◆ ◆ ◆ ◆
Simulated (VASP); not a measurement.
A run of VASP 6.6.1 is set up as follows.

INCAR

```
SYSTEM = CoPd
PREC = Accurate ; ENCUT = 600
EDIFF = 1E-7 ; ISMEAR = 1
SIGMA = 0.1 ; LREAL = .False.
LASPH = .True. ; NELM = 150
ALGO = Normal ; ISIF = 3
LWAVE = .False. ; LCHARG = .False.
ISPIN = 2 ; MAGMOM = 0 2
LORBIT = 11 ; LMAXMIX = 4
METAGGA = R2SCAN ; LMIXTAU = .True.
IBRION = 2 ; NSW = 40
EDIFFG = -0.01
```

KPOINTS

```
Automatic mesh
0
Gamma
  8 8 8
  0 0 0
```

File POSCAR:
◆ ◆ ◆ ◆

Action item → From the records above, extract every entry verbatim.

Problem solution →
Simulated (VASP); not a measurement.
A run of VASP 6.6.1 is set up as follows.

INCAR

```
SYSTEM = CoPd
PREC = Accurate ; ENCUT = 600
EDIFF = 1E-7 ; ISMEAR = 1
SIGMA = 0.1 ; LREAL = .False.
LASPH = .True. ; NELM = 150
ALGO = Normal ; ISIF = 3
LWAVE = .False. ; LCHARG = .False.
ISPIN = 2 ; MAGMOM = 0 2
LORBIT = 11 ; LMAXMIX = 4
METAGGA = R2SCAN ; LMIXTAU = .True.
IBRION = 2 ; NSW = 40
EDIFFG = -0.01
```

KPOINTS

```
Automatic mesh
0
Gamma
  8 8 8
  0 0 0
```

File POSCAR:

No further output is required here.